◆ **Work task**: Reproduce the full listing without a single change.

*** Opening of Raw data ***

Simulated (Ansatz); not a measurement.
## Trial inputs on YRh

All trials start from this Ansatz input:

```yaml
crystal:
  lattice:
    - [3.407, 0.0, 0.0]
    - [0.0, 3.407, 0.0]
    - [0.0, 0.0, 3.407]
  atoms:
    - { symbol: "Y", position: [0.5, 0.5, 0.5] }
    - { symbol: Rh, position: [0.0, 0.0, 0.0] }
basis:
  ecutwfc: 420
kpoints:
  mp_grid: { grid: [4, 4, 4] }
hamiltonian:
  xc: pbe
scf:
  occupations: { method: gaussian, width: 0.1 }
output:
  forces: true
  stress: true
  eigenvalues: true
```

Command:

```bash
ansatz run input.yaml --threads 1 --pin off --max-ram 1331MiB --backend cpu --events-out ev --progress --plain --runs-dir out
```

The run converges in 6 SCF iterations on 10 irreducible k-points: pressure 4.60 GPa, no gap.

*** Close of Raw data ***

◆ **Exercise response**:
Simulated (Ansatz); not a measurement.
## Trial inputs on YRh

All trials start from this Ansatz input:

```yaml
crystal:
  lattice:
    - [3.407, 0.0, 0.0]
    - [0.0, 3.407, 0.0]
    - [0.0, 0.0, 3.407]
  atoms:
    - { symbol: "Y", position: [0.5, 0.5, 0.5] }
    - { symbol: Rh, position: [0.0, 0.0, 0.0] }
basis:
  ecutwfc: 420
kpoints:
  mp_grid: { grid: [4, 4, 4] }
hamiltonian:
  xc: pbe
scf:
  occupations: { method: gaussian, width: 0.1 }
output:
  forces: true
  stress: true
  eigenvalues: true
```

Command:

```bash
ansatz run input.yaml --threads 1 --pin off --max-ram 1331MiB --backend cpu --events-out ev --progress --plain --runs-dir out
```

The run converges in 6 SCF iterations on 10 irreducible k-points: pressure 4.60 GPa, no gap.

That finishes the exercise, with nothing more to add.